━━━━━━

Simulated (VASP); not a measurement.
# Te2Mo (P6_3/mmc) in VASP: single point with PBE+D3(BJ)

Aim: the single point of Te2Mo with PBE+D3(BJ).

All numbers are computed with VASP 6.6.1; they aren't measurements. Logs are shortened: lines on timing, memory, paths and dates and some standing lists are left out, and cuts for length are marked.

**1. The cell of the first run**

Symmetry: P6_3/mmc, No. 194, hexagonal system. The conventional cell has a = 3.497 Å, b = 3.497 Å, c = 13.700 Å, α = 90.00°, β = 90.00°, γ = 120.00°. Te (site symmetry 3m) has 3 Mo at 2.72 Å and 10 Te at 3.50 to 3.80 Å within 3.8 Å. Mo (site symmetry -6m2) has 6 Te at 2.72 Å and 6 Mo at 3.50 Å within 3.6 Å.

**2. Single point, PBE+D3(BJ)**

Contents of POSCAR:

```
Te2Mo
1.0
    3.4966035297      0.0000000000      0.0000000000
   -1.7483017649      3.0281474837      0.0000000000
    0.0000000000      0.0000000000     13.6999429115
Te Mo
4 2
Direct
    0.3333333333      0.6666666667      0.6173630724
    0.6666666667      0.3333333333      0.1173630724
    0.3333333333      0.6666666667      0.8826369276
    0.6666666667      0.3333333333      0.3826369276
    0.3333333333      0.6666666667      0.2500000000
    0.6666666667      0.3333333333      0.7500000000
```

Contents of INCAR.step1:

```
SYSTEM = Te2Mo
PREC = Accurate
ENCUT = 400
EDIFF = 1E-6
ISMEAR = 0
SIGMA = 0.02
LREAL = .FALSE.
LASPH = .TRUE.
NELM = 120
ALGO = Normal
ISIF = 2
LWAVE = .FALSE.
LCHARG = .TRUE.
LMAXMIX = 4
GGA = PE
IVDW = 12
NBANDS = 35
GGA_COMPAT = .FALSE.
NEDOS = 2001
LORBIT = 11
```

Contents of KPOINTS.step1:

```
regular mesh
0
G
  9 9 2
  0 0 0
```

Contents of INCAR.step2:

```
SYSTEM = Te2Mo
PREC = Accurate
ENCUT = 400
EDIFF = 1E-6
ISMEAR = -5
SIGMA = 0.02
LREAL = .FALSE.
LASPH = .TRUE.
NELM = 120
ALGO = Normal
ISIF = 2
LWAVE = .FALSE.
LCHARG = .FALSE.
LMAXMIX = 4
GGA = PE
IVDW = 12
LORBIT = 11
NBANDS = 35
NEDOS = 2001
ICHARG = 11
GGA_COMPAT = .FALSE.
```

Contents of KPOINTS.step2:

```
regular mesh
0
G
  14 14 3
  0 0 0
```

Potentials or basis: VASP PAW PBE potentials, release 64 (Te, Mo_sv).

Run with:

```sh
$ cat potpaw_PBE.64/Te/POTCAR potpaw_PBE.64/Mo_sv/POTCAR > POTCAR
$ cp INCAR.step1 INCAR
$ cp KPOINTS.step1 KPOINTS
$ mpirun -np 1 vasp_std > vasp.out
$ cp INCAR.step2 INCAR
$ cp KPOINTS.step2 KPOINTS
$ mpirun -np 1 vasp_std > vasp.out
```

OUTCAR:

━━━━━━

• Activity: Repeat, word for word, the lines from the opening of the material through the line containing "the first run**".

• Response area:
Simulated (VASP); not a measurement.
# Te2Mo (P6_3/mmc) in VASP: single point with PBE+D3(BJ)

Aim: the single point of Te2Mo with PBE+D3(BJ).

All numbers are computed with VASP 6.6.1; they aren't measurements. Logs are shortened: lines on timing, memory, paths and dates and some standing lists are left out, and cuts for length are marked.

**1. The cell of the first run**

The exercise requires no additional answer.